Required action: Type out all the records again exactly.

Source information:
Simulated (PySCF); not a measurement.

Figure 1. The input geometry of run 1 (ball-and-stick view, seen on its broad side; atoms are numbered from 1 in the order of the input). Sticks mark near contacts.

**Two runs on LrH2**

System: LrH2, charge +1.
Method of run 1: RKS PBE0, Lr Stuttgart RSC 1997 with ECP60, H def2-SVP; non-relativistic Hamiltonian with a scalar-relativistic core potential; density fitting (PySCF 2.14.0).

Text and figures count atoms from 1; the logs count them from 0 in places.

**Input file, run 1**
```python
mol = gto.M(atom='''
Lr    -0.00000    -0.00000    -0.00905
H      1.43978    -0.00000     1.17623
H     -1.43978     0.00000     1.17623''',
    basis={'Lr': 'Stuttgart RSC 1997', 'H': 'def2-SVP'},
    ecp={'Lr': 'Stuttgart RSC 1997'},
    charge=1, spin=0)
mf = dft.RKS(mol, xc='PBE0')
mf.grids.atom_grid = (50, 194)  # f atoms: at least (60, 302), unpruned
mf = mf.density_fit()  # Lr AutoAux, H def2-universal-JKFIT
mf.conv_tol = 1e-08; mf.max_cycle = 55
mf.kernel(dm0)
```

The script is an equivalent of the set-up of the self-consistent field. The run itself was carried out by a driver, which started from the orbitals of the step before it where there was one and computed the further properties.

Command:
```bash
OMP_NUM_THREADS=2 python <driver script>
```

Exercise result:
Simulated (PySCF); not a measurement.

Figure 1. The input geometry of run 1 (ball-and-stick view, seen on its broad side; atoms are numbered from 1 in the order of the input). Sticks mark near contacts.

**Two runs on LrH2**

System: LrH2, charge +1.
Method of run 1: RKS PBE0, Lr Stuttgart RSC 1997 with ECP60, H def2-SVP; non-relativistic Hamiltonian with a scalar-relativistic core potential; density fitting (PySCF 2.14.0).

Text and figures count atoms from 1; the logs count them from 0 in places.

**Input file, run 1**
```python
mol = gto.M(atom='''
Lr    -0.00000    -0.00000    -0.00905
H      1.43978    -0.00000     1.17623
H     -1.43978     0.00000     1.17623''',
    basis={'Lr': 'Stuttgart RSC 1997', 'H': 'def2-SVP'},
    ecp={'Lr': 'Stuttgart RSC 1997'},
    charge=1, spin=0)
mf = dft.RKS(mol, xc='PBE0')
mf.grids.atom_grid = (50, 194)  # f atoms: at least (60, 302), unpruned
mf = mf.density_fit()  # Lr AutoAux, H def2-universal-JKFIT
mf.conv_tol = 1e-08; mf.max_cycle = 55
mf.kernel(dm0)
```

The script is an equivalent of the set-up of the self-consistent field. The run itself was carried out by a driver, which started from the orbitals of the step before it where there was one and computed the further properties.

Command:
```bash
OMP_NUM_THREADS=2 python <driver script>
```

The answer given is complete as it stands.